» **Requirement**
Print exactly what the entries say, line by line, from the first line down to the one with "Task: Order them", inclusive.

» **Extracted entries**
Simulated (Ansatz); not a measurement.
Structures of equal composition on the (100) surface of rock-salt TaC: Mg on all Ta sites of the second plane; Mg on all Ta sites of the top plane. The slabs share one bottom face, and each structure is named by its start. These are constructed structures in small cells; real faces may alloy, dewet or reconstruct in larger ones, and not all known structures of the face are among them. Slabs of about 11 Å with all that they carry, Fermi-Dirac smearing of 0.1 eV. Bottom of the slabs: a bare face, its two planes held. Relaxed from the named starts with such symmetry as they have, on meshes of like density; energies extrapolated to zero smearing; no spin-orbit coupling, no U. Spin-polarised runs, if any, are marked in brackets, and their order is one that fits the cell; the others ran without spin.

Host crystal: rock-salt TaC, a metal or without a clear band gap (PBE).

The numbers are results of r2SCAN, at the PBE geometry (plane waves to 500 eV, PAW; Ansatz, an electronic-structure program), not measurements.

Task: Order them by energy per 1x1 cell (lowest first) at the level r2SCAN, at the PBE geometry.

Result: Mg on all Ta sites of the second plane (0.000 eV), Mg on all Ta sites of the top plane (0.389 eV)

» **Exercise answer**
Simulated (Ansatz); not a measurement.
Structures of equal composition on the (100) surface of rock-salt TaC: Mg on all Ta sites of the second plane; Mg on all Ta sites of the top plane. The slabs share one bottom face, and each structure is named by its start. These are constructed structures in small cells; real faces may alloy, dewet or reconstruct in larger ones, and not all known structures of the face are among them. Slabs of about 11 Å with all that they carry, Fermi-Dirac smearing of 0.1 eV. Bottom of the slabs: a bare face, its two planes held. Relaxed from the named starts with such symmetry as they have, on meshes of like density; energies extrapolated to zero smearing; no spin-orbit coupling, no U. Spin-polarised runs, if any, are marked in brackets, and their order is one that fits the cell; the others ran without spin.

Host crystal: rock-salt TaC, a metal or without a clear band gap (PBE).

The numbers are results of r2SCAN, at the PBE geometry (plane waves to 500 eV, PAW; Ansatz, an electronic-structure program), not measurements.

Task: Order them by energy per 1x1 cell (lowest first) at the level r2SCAN, at the PBE geometry.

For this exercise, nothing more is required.